→ **Supplied material**:
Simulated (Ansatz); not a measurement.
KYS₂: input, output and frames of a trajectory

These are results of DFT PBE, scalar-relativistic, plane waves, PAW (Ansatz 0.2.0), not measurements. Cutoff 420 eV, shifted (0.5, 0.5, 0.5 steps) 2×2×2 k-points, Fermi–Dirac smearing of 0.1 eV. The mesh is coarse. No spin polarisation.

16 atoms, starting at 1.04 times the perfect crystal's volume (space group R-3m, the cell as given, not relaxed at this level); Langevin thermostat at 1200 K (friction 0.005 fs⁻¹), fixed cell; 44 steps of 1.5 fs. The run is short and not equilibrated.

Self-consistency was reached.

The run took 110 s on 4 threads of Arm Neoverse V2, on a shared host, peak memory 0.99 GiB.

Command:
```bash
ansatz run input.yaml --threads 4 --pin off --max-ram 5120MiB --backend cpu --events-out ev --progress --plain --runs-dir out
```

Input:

→ **Work request**: Beginning with the first line and ending with the last, copy the material above exactly.

→ **Solution**:
Simulated (Ansatz); not a measurement.
KYS₂: input, output and frames of a trajectory

These are results of DFT PBE, scalar-relativistic, plane waves, PAW (Ansatz 0.2.0), not measurements. Cutoff 420 eV, shifted (0.5, 0.5, 0.5 steps) 2×2×2 k-points, Fermi–Dirac smearing of 0.1 eV. The mesh is coarse. No spin polarisation.

16 atoms, starting at 1.04 times the perfect crystal's volume (space group R-3m, the cell as given, not relaxed at this level); Langevin thermostat at 1200 K (friction 0.005 fs⁻¹), fixed cell; 44 steps of 1.5 fs. The run is short and not equilibrated.

Self-consistency was reached.

The run took 110 s on 4 threads of Arm Neoverse V2, on a shared host, peak memory 0.99 GiB.

Command:
```bash
ansatz run input.yaml --threads 4 --pin off --max-ram 5120MiB --backend cpu --events-out ev --progress --plain --runs-dir out
```

Input:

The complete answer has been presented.